**Action item**
Repeat exactly what appears from the opening line of the listing to the line with "Each row replaces", inclusive.

**Dataset content**
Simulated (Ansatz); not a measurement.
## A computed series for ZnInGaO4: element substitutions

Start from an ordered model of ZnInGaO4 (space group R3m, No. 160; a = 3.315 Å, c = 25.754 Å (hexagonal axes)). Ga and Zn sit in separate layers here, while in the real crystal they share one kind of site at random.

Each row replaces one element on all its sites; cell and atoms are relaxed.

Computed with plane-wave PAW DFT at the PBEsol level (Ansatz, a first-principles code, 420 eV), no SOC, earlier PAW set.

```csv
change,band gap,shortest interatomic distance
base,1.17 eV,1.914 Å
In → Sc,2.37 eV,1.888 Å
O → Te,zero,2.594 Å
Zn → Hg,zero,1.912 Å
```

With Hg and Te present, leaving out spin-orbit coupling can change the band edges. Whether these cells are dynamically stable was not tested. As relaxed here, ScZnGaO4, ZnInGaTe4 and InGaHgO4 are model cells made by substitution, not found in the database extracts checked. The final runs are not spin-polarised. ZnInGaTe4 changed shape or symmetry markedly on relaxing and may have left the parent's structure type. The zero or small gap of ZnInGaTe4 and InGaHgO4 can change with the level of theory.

**Expected answer**
Simulated (Ansatz); not a measurement.
## A computed series for ZnInGaO4: element substitutions

Start from an ordered model of ZnInGaO4 (space group R3m, No. 160; a = 3.315 Å, c = 25.754 Å (hexagonal axes)). Ga and Zn sit in separate layers here, while in the real crystal they share one kind of site at random.

Each row replaces one element on all its sites; cell and atoms are relaxed.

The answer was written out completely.